▶ **Data for review**
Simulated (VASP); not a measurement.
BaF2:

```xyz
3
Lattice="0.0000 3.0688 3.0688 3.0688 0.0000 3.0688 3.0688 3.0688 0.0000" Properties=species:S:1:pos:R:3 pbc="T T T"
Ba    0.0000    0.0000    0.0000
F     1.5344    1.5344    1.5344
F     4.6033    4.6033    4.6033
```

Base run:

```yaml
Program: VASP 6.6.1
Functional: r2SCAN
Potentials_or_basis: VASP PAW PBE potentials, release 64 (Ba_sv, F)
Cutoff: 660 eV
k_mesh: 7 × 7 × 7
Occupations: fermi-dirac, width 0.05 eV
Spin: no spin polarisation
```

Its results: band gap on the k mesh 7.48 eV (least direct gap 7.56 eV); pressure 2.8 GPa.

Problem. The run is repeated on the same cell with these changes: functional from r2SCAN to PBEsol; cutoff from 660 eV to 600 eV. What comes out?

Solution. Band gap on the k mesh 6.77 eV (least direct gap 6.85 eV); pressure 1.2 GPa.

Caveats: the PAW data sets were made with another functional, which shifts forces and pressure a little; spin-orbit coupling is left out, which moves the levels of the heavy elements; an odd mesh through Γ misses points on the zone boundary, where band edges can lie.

▶ **Work item**
Please output the entries above, every line exactly as it reads.

▶ **Task response**
Simulated (VASP); not a measurement.
BaF2:

```xyz
3
Lattice="0.0000 3.0688 3.0688 3.0688 0.0000 3.0688 3.0688 3.0688 0.0000" Properties=species:S:1:pos:R:3 pbc="T T T"
Ba    0.0000    0.0000    0.0000
F     1.5344    1.5344    1.5344
F     4.6033    4.6033    4.6033
```

Base run:

```yaml
Program: VASP 6.6.1
Functional: r2SCAN
Potentials_or_basis: VASP PAW PBE potentials, release 64 (Ba_sv, F)
Cutoff: 660 eV
k_mesh: 7 × 7 × 7
Occupations: fermi-dirac, width 0.05 eV
Spin: no spin polarisation
```

Its results: band gap on the k mesh 7.48 eV (least direct gap 7.56 eV); pressure 2.8 GPa.

Problem. The run is repeated on the same cell with these changes: functional from r2SCAN to PBEsol; cutoff from 660 eV to 600 eV. What comes out?

Solution. Band gap on the k mesh 6.77 eV (least direct gap 6.85 eV); pressure 1.2 GPa.

Caveats: the PAW data sets were made with another functional, which shifts forces and pressure a little; spin-orbit coupling is left out, which moves the levels of the heavy elements; an odd mesh through Γ misses points on the zone boundary, where band edges can lie.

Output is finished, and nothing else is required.